#### EXERCISE:
Beginning with the first line of the data below, extract each line up to and including the one containing "The first step". Copy them exactly and add nothing.

#### DATA RECORDS:
──────────────────────────────

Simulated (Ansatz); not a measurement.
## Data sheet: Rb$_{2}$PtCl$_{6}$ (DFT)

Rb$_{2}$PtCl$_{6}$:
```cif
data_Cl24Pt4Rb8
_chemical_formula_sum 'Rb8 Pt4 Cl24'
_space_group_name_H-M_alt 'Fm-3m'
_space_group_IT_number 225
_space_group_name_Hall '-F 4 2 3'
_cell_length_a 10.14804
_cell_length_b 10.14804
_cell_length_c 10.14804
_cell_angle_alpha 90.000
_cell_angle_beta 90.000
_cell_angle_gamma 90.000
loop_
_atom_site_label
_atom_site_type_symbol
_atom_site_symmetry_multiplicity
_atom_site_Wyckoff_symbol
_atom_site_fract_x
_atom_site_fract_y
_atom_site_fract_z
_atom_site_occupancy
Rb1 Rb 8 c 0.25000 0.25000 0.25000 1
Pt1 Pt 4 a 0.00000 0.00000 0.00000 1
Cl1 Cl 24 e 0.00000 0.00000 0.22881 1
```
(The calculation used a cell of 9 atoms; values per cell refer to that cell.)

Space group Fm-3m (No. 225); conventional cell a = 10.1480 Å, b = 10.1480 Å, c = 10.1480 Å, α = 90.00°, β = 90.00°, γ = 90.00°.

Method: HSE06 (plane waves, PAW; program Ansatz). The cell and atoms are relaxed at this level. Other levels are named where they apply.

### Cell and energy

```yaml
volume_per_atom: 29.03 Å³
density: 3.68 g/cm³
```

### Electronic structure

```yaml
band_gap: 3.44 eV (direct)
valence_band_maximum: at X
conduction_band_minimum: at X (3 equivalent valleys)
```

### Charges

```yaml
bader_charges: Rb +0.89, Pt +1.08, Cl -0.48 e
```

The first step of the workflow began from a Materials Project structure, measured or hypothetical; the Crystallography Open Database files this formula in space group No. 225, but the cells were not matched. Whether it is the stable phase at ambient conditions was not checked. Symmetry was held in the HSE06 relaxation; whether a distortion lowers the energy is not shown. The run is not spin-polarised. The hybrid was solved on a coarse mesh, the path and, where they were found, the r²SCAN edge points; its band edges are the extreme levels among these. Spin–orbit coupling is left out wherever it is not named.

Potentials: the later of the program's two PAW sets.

──────────────────────────────

#### RESPONSE AREA:
Simulated (Ansatz); not a measurement.
## Data sheet: Rb$_{2}$PtCl$_{6}$ (DFT)

Rb$_{2}$PtCl$_{6}$:
```cif
data_Cl24Pt4Rb8
_chemical_formula_sum 'Rb8 Pt4 Cl24'
_space_group_name_H-M_alt 'Fm-3m'
_space_group_IT_number 225
_space_group_name_Hall '-F 4 2 3'
_cell_length_a 10.14804
_cell_length_b 10.14804
_cell_length_c 10.14804
_cell_angle_alpha 90.000
_cell_angle_beta 90.000
_cell_angle_gamma 90.000
loop_
_atom_site_label
_atom_site_type_symbol
_atom_site_symmetry_multiplicity
_atom_site_Wyckoff_symbol
_atom_site_fract_x
_atom_site_fract_y
_atom_site_fract_z
_atom_site_occupancy
Rb1 Rb 8 c 0.25000 0.25000 0.25000 1
Pt1 Pt 4 a 0.00000 0.00000 0.00000 1
Cl1 Cl 24 e 0.00000 0.00000 0.22881 1
```
(The calculation used a cell of 9 atoms; values per cell refer to that cell.)

Space group Fm-3m (No. 225); conventional cell a = 10.1480 Å, b = 10.1480 Å, c = 10.1480 Å, α = 90.00°, β = 90.00°, γ = 90.00°.

Method: HSE06 (plane waves, PAW; program Ansatz). The cell and atoms are relaxed at this level. Other levels are named where they apply.

### Cell and energy

```yaml
volume_per_atom: 29.03 Å³
density: 3.68 g/cm³
```

### Electronic structure

```yaml
band_gap: 3.44 eV (direct)
valence_band_maximum: at X
conduction_band_minimum: at X (3 equivalent valleys)
```

### Charges

```yaml
bader_charges: Rb +0.89, Pt +1.08, Cl -0.48 e
```

The first step of the workflow began from a Materials Project structure, measured or hypothetical; the Crystallography Open Database files this formula in space group No. 225, but the cells were not matched. Whether it is the stable phase at ambient conditions was not checked. Symmetry was held in the HSE06 relaxation; whether a distortion lowers the energy is not shown. The run is not spin-polarised. The hybrid was solved on a coarse mesh, the path and, where they were found, the r²SCAN edge points; its band edges are the extreme levels among these. Spin–orbit coupling is left out wherever it is not named.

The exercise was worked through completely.